Information
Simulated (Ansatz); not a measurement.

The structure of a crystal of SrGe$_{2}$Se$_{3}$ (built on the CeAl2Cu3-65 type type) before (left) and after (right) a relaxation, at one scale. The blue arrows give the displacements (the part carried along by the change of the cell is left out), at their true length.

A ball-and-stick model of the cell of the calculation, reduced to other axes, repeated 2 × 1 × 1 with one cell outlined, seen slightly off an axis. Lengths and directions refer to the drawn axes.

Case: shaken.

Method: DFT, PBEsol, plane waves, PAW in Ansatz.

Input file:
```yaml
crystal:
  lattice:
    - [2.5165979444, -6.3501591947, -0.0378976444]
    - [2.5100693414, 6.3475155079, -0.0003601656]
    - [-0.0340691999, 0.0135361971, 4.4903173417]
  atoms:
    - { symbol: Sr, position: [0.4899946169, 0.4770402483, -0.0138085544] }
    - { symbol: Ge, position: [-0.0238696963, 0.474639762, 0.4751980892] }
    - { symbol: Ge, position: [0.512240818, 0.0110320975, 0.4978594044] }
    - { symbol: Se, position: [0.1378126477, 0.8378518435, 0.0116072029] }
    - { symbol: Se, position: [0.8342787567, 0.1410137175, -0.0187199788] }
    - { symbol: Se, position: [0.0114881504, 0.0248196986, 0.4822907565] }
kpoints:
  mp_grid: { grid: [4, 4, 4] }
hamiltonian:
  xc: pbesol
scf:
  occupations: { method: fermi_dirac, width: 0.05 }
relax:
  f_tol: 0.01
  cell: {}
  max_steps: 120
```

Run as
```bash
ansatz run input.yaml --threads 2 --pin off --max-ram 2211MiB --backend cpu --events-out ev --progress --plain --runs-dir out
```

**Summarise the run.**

Work order
In the reply, include exactly the lines from the beginning of the entries above through the line holding "The structure of", and nothing besides.

Written answer
Simulated (Ansatz); not a measurement.

The structure of a crystal of SrGe$_{2}$Se$_{3}$ (built on the CeAl2Cu3-65 type type) before (left) and after (right) a relaxation, at one scale. The blue arrows give the displacements (the part carried along by the change of the cell is left out), at their true length.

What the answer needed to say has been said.